Please return every line of the listing. Keep each one exact.

→ **Entries supplied**
#####

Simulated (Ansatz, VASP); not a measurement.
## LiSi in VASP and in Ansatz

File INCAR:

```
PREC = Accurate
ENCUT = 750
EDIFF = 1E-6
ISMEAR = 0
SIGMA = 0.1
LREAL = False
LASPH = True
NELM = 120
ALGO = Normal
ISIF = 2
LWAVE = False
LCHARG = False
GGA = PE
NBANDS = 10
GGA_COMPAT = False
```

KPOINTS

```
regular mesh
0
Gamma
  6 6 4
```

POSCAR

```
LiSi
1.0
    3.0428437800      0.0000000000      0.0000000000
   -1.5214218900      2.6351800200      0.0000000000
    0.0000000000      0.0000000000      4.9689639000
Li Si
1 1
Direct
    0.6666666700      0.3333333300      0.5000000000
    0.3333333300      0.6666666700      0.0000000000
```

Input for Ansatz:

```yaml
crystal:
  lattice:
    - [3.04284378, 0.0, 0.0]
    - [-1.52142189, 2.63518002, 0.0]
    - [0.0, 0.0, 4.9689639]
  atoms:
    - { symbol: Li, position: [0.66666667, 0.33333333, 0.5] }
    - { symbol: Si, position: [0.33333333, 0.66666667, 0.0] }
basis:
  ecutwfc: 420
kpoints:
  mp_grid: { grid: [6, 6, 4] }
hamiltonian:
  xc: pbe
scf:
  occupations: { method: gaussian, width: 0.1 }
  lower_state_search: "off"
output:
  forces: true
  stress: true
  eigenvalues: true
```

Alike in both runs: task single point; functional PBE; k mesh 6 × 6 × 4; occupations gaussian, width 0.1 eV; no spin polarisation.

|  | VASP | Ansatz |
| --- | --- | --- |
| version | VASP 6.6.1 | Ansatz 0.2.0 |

#####

→ **Task response**
Simulated (Ansatz, VASP); not a measurement.
## LiSi in VASP and in Ansatz

File INCAR:

```
PREC = Accurate
ENCUT = 750
EDIFF = 1E-6
ISMEAR = 0
SIGMA = 0.1
LREAL = False
LASPH = True
NELM = 120
ALGO = Normal
ISIF = 2
LWAVE = False
LCHARG = False
GGA = PE
NBANDS = 10
GGA_COMPAT = False
```

KPOINTS

```
regular mesh
0
Gamma
  6 6 4
```

POSCAR

```
LiSi
1.0
    3.0428437800      0.0000000000      0.0000000000
   -1.5214218900      2.6351800200      0.0000000000
    0.0000000000      0.0000000000      4.9689639000
Li Si
1 1
Direct
    0.6666666700      0.3333333300      0.5000000000
    0.3333333300      0.6666666700      0.0000000000
```

Input for Ansatz:

```yaml
crystal:
  lattice:
    - [3.04284378, 0.0, 0.0]
    - [-1.52142189, 2.63518002, 0.0]
    - [0.0, 0.0, 4.9689639]
  atoms:
    - { symbol: Li, position: [0.66666667, 0.33333333, 0.5] }
    - { symbol: Si, position: [0.33333333, 0.66666667, 0.0] }
basis:
  ecutwfc: 420
kpoints:
  mp_grid: { grid: [6, 6, 4] }
hamiltonian:
  xc: pbe
scf:
  occupations: { method: gaussian, width: 0.1 }
  lower_state_search: "off"
output:
  forces: true
  stress: true
  eigenvalues: true
```

Alike in both runs: task single point; functional PBE; k mesh 6 × 6 × 4; occupations gaussian, width 0.1 eV; no spin polarisation.

|  | VASP | Ansatz |
| --- | --- | --- |
| version | VASP 6.6.1 | Ansatz 0.2.0 |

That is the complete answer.